» TASK ITEM
The output should match the data below line for line.

[RECORDS SHOWN]

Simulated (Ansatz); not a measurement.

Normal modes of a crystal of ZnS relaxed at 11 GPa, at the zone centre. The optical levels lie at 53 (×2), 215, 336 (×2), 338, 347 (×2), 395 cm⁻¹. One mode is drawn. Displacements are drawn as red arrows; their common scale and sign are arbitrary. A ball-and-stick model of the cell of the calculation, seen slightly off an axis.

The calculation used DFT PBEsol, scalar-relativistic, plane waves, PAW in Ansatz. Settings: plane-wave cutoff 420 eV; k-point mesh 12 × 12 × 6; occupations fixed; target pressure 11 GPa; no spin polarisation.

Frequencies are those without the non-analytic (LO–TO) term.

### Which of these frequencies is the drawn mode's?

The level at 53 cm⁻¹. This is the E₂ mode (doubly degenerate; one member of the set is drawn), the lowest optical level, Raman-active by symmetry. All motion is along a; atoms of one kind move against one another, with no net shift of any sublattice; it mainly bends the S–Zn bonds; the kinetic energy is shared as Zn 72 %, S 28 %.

[/RECORDS SHOWN]

» TASK RESPONSE
Simulated (Ansatz); not a measurement.

Normal modes of a crystal of ZnS relaxed at 11 GPa, at the zone centre. The optical levels lie at 53 (×2), 215, 336 (×2), 338, 347 (×2), 395 cm⁻¹. One mode is drawn. Displacements are drawn as red arrows; their common scale and sign are arbitrary. A ball-and-stick model of the cell of the calculation, seen slightly off an axis.

The calculation used DFT PBEsol, scalar-relativistic, plane waves, PAW in Ansatz. Settings: plane-wave cutoff 420 eV; k-point mesh 12 × 12 × 6; occupations fixed; target pressure 11 GPa; no spin polarisation.

Frequencies are those without the non-analytic (LO–TO) term.

### Which of these frequencies is the drawn mode's?

The level at 53 cm⁻¹. This is the E₂ mode (doubly degenerate; one member of the set is drawn), the lowest optical level, Raman-active by symmetry. All motion is along a; atoms of one kind move against one another, with no net shift of any sublattice; it mainly bends the S–Zn bonds; the kinetic energy is shared as Zn 72 %, S 28 %.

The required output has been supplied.